Action item
Using the data below, output the first line and every line after it up to and including the line containing "A closed system", exactly as written and with nothing added.

Source data
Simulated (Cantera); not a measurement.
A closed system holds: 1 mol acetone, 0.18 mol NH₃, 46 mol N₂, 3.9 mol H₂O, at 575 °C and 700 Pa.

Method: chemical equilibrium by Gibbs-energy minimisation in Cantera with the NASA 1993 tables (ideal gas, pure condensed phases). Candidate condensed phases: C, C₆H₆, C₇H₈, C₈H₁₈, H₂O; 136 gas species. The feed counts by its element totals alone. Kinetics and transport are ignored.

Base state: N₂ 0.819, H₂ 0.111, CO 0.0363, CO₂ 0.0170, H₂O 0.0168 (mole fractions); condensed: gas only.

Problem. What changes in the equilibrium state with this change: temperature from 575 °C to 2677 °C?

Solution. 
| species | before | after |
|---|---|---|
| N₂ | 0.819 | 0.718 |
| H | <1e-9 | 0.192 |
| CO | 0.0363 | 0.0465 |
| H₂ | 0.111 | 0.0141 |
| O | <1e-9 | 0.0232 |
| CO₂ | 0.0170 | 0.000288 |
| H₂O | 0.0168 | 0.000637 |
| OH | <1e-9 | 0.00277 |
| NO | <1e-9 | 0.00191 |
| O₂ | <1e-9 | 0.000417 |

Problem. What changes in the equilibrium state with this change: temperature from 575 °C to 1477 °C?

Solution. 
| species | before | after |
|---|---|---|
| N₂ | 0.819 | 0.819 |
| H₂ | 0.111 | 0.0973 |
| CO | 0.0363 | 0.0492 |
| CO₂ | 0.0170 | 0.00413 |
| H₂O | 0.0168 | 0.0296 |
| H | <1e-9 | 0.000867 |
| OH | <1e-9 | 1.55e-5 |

Result
Simulated (Cantera); not a measurement.
A closed system holds: 1 mol acetone, 0.18 mol NH₃, 46 mol N₂, 3.9 mol H₂O, at 575 °C and 700 Pa.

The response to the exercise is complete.